• **DATA RECORDS**
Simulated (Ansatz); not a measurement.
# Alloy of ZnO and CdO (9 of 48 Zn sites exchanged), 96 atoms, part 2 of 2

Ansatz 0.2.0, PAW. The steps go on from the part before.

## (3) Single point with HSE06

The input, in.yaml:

• **WORK TASK**
Everything starting at the line containing "# Alloy of ZnO" and ending at the line containing "## (3) Single point with HSE06" in the records above should be repeated exactly, and only that.

• **RESPONSE**
# Alloy of ZnO and CdO (9 of 48 Zn sites exchanged), 96 atoms, part 2 of 2

Ansatz 0.2.0, PAW. The steps go on from the part before.

## (3) Single point with HSE06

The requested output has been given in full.